Brief —
Find the line with "conduction bottom |" in the records below. Copy it and every line after it, up to and including the line with "r²SCAN gives the".

Supplied information —
-- -- --

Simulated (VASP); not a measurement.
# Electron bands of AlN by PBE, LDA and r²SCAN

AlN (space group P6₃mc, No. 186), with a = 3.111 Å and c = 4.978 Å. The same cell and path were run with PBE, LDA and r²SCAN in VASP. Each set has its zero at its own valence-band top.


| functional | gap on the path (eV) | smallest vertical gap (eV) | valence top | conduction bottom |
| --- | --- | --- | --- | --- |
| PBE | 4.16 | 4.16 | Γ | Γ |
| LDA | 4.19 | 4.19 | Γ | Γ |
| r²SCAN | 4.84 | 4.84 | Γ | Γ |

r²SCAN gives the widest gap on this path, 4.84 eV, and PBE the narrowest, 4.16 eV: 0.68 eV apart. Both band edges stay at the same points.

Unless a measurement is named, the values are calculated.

-- -- --

Written solution —
| functional | gap on the path (eV) | smallest vertical gap (eV) | valence top | conduction bottom |
| --- | --- | --- | --- | --- |
| PBE | 4.16 | 4.16 | Γ | Γ |
| LDA | 4.19 | 4.19 | Γ | Γ |
| r²SCAN | 4.84 | 4.84 | Γ | Γ |

r²SCAN gives the widest gap on this path, 4.84 eV, and PBE the narrowest, 4.16 eV: 0.68 eV apart. Both band edges stay at the same points.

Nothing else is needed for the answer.